▶ _Brief_
All of the entries below are to be retyped exactly.

▶ _Data shown_
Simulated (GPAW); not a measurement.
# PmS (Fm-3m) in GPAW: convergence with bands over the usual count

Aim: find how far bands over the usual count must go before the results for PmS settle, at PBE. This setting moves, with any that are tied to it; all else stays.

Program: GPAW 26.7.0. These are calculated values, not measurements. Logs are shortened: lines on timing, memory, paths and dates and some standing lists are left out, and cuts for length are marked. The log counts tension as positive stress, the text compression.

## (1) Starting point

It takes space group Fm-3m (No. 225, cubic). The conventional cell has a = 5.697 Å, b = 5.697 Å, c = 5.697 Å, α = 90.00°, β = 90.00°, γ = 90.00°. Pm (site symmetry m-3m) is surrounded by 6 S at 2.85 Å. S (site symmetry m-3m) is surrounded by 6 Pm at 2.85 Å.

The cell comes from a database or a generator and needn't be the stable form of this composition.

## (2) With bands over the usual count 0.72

▶ _Task response_
Simulated (GPAW); not a measurement.
# PmS (Fm-3m) in GPAW: convergence with bands over the usual count

Aim: find how far bands over the usual count must go before the results for PmS settle, at PBE. This setting moves, with any that are tied to it; all else stays.

Program: GPAW 26.7.0. These are calculated values, not measurements. Logs are shortened: lines on timing, memory, paths and dates and some standing lists are left out, and cuts for length are marked. The log counts tension as positive stress, the text compression.

## (1) Starting point

It takes space group Fm-3m (No. 225, cubic). The conventional cell has a = 5.697 Å, b = 5.697 Å, c = 5.697 Å, α = 90.00°, β = 90.00°, γ = 90.00°. Pm (site symmetry m-3m) is surrounded by 6 S at 2.85 Å. S (site symmetry m-3m) is surrounded by 6 Pm at 2.85 Å.

The cell comes from a database or a generator and needn't be the stable form of this composition.

## (2) With bands over the usual count 0.72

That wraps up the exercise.